### GIVEN RECORDS
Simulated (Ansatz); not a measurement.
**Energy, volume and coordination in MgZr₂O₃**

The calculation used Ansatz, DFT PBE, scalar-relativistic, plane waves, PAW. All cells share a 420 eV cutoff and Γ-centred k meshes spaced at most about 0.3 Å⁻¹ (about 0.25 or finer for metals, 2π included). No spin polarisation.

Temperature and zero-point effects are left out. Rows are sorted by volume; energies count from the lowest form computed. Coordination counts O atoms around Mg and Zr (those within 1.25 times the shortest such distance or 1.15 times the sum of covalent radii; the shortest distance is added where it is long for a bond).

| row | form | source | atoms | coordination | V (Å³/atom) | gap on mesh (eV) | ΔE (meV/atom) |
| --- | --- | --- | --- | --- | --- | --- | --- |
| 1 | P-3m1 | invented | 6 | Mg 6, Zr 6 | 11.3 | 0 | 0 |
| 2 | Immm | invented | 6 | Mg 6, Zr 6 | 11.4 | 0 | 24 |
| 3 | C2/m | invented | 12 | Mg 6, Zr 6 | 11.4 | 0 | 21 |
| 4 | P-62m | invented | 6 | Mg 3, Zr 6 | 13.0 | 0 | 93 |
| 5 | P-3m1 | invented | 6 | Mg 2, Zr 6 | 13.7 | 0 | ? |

### WORK TASK
Your reply must consist of the entire listing, repeated word for word.

### YOUR RESPONSE
Simulated (Ansatz); not a measurement.
**Energy, volume and coordination in MgZr₂O₃**

The calculation used Ansatz, DFT PBE, scalar-relativistic, plane waves, PAW. All cells share a 420 eV cutoff and Γ-centred k meshes spaced at most about 0.3 Å⁻¹ (about 0.25 or finer for metals, 2π included). No spin polarisation.

Temperature and zero-point effects are left out. Rows are sorted by volume; energies count from the lowest form computed. Coordination counts O atoms around Mg and Zr (those within 1.25 times the shortest such distance or 1.15 times the sum of covalent radii; the shortest distance is added where it is long for a bond).

| row | form | source | atoms | coordination | V (Å³/atom) | gap on mesh (eV) | ΔE (meV/atom) |
| --- | --- | --- | --- | --- | --- | --- | --- |
| 1 | P-3m1 | invented | 6 | Mg 6, Zr 6 | 11.3 | 0 | 0 |
| 2 | Immm | invented | 6 | Mg 6, Zr 6 | 11.4 | 0 | 24 |
| 3 | C2/m | invented | 12 | Mg 6, Zr 6 | 11.4 | 0 | 21 |
| 4 | P-62m | invented | 6 | Mg 3, Zr 6 | 13.0 | 0 | 93 |
| 5 | P-3m1 | invented | 6 | Mg 2, Zr 6 | 13.7 | 0 | ? |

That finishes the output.